WORK REQUEST - All lines from the first line of the material up to and including the line with "Input file for" must be copied exactly, and no others.

DATA LISTING -
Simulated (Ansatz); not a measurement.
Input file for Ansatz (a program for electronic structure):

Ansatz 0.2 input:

PROBLEM SOLUTION -
Simulated (Ansatz); not a measurement.
Input file for Ansatz (a program for electronic structure):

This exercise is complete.